Activity: What appears from the first line of the data below through the line containing "Unless said otherwise, spin-orbit", both included, should be copied exactly, and nothing else.

Data for review:
= Beginning of Section =

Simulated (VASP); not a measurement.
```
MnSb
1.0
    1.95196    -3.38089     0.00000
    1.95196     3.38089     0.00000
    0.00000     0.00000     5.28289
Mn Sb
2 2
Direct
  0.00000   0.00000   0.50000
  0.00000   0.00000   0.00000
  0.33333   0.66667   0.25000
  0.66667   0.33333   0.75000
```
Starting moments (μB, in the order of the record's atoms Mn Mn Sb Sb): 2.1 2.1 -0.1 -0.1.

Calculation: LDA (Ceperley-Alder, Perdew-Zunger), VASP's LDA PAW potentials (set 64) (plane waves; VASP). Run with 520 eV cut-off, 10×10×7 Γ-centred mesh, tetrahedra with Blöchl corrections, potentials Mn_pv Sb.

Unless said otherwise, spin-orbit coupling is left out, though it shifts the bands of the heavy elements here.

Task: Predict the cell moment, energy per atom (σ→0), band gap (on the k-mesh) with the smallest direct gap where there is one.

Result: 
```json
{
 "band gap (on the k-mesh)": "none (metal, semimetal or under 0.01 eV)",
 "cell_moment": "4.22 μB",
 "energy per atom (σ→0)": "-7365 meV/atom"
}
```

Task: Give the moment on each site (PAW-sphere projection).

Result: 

= End of Section =

Exercise answer:
Simulated (VASP); not a measurement.
```
MnSb
1.0
    1.95196    -3.38089     0.00000
    1.95196     3.38089     0.00000
    0.00000     0.00000     5.28289
Mn Sb
2 2
Direct
  0.00000   0.00000   0.50000
  0.00000   0.00000   0.00000
  0.33333   0.66667   0.25000
  0.66667   0.33333   0.75000
```
Starting moments (μB, in the order of the record's atoms Mn Mn Sb Sb): 2.1 2.1 -0.1 -0.1.

Calculation: LDA (Ceperley-Alder, Perdew-Zunger), VASP's LDA PAW potentials (set 64) (plane waves; VASP). Run with 520 eV cut-off, 10×10×7 Γ-centred mesh, tetrahedra with Blöchl corrections, potentials Mn_pv Sb.

Unless said otherwise, spin-orbit coupling is left out, though it shifts the bands of the heavy elements here.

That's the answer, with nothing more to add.